ASSIGNED TASK.
Up to and including the line containing "Estimate the pressure.", retype each line of the listing below exactly, beginning with the first.

STUDY MATERIAL below:

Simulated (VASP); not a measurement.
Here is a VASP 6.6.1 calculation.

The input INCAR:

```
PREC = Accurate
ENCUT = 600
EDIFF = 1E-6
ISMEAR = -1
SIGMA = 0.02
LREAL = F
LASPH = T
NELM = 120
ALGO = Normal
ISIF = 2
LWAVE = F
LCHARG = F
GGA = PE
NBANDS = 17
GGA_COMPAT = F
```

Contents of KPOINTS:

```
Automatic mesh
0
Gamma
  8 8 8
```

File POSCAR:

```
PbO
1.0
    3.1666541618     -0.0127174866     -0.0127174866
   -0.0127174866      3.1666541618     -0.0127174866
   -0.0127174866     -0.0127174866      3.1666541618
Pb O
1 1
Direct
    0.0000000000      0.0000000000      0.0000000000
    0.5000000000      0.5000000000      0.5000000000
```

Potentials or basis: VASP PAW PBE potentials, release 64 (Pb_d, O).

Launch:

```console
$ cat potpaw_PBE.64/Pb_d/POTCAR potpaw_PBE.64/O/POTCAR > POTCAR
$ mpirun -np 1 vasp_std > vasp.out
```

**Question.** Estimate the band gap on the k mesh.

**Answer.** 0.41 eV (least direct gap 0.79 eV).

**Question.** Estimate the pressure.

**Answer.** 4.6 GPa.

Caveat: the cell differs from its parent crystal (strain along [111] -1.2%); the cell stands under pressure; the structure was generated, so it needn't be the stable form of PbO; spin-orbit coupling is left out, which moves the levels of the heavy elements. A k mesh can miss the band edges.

End of STUDY MATERIAL.

WORKED SOLUTION.
Simulated (VASP); not a measurement.
Here is a VASP 6.6.1 calculation.

The input INCAR:

```
PREC = Accurate
ENCUT = 600
EDIFF = 1E-6
ISMEAR = -1
SIGMA = 0.02
LREAL = F
LASPH = T
NELM = 120
ALGO = Normal
ISIF = 2
LWAVE = F
LCHARG = F
GGA = PE
NBANDS = 17
GGA_COMPAT = F
```

Contents of KPOINTS:

```
Automatic mesh
0
Gamma
  8 8 8
```

File POSCAR:

```
PbO
1.0
    3.1666541618     -0.0127174866     -0.0127174866
   -0.0127174866      3.1666541618     -0.0127174866
   -0.0127174866     -0.0127174866      3.1666541618
Pb O
1 1
Direct
    0.0000000000      0.0000000000      0.0000000000
    0.5000000000      0.5000000000      0.5000000000
```

Potentials or basis: VASP PAW PBE potentials, release 64 (Pb_d, O).

Launch:

```console
$ cat potpaw_PBE.64/Pb_d/POTCAR potpaw_PBE.64/O/POTCAR > POTCAR
$ mpirun -np 1 vasp_std > vasp.out
```

**Question.** Estimate the band gap on the k mesh.

**Answer.** 0.41 eV (least direct gap 0.79 eV).

**Question.** Estimate the pressure.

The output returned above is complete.